Assigned task: Return precisely the opening lines of the listing below, ending with the line that contains "(1) Refused. The".

□ □ □ □ □
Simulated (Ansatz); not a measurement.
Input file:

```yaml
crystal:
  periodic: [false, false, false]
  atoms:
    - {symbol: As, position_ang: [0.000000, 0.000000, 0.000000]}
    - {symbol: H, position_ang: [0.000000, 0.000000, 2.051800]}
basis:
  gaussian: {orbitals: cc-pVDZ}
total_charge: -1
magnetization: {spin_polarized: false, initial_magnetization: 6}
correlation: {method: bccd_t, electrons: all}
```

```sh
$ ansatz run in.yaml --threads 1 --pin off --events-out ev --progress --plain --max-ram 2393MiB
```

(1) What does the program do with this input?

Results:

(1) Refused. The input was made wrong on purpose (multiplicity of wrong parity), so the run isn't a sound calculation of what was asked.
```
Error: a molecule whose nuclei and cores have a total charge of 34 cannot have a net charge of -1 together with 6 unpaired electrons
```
□ □ □ □ □

Solution:
Simulated (Ansatz); not a measurement.
Input file:

```yaml
crystal:
  periodic: [false, false, false]
  atoms:
    - {symbol: As, position_ang: [0.000000, 0.000000, 0.000000]}
    - {symbol: H, position_ang: [0.000000, 0.000000, 2.051800]}
basis:
  gaussian: {orbitals: cc-pVDZ}
total_charge: -1
magnetization: {spin_polarized: false, initial_magnetization: 6}
correlation: {method: bccd_t, electrons: all}
```

```sh
$ ansatz run in.yaml --threads 1 --pin off --events-out ev --progress --plain --max-ram 2393MiB
```

(1) What does the program do with this input?

Results:

(1) Refused. The input was made wrong on purpose (multiplicity of wrong parity), so the run isn't a sound calculation of what was asked.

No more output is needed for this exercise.